**Brief**
The reply should contain each record below, returned exactly as given.

**Data supplied**
○ ○ ○
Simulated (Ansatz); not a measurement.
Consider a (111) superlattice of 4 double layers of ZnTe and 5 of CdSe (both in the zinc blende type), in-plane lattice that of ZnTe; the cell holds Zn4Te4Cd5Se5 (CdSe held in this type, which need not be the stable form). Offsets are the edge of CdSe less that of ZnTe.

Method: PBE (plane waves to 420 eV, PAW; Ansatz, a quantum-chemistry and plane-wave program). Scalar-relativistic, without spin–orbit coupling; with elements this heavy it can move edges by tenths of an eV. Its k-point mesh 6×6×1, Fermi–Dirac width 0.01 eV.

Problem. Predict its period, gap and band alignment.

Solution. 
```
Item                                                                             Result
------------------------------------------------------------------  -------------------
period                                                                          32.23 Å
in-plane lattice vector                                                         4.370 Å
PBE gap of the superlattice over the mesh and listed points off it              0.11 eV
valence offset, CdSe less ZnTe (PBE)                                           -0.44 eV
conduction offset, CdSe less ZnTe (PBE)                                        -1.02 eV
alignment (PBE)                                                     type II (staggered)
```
○ ○ ○

**Exercise output**
Simulated (Ansatz); not a measurement.
Consider a (111) superlattice of 4 double layers of ZnTe and 5 of CdSe (both in the zinc blende type), in-plane lattice that of ZnTe; the cell holds Zn4Te4Cd5Se5 (CdSe held in this type, which need not be the stable form). Offsets are the edge of CdSe less that of ZnTe.

Method: PBE (plane waves to 420 eV, PAW; Ansatz, a quantum-chemistry and plane-wave program). Scalar-relativistic, without spin–orbit coupling; with elements this heavy it can move edges by tenths of an eV. Its k-point mesh 6×6×1, Fermi–Dirac width 0.01 eV.

Problem. Predict its period, gap and band alignment.

Solution. 
```
Item                                                                             Result
------------------------------------------------------------------  -------------------
period                                                                          32.23 Å
in-plane lattice vector                                                         4.370 Å
PBE gap of the superlattice over the mesh and listed points off it              0.11 eV
valence offset, CdSe less ZnTe (PBE)                                           -0.44 eV
conduction offset, CdSe less ZnTe (PBE)                                        -1.02 eV
alignment (PBE)                                                     type II (staggered)
```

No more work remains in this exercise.